· · · · · · ·

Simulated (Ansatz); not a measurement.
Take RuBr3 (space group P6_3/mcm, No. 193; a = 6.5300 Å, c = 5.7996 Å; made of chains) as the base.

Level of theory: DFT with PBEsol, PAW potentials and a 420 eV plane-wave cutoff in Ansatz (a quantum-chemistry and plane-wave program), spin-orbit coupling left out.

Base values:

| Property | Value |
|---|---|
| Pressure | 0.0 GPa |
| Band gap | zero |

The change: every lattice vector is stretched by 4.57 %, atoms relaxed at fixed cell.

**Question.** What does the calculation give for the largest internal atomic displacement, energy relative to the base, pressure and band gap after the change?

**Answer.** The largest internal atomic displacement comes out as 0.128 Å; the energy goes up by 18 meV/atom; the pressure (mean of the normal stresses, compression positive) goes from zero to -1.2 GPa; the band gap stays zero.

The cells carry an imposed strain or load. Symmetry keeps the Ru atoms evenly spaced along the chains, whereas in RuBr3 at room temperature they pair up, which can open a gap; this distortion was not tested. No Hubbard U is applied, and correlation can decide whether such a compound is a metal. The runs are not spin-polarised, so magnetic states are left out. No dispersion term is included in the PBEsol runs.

· · · · · · ·

[WORK ITEM]: Would you copy, unchanged, the stretch of the records above that begins at the line containing "Property | Value |" and ends at the line containing "gap stays zero.", and only that?

[RESPONSE AREA]:
| Property | Value |
|---|---|
| Pressure | 0.0 GPa |
| Band gap | zero |

The change: every lattice vector is stretched by 4.57 %, atoms relaxed at fixed cell.

**Question.** What does the calculation give for the largest internal atomic displacement, energy relative to the base, pressure and band gap after the change?

**Answer.** The largest internal atomic displacement comes out as 0.128 Å; the energy goes up by 18 meV/atom; the pressure (mean of the normal stresses, compression positive) goes from zero to -1.2 GPa; the band gap stays zero.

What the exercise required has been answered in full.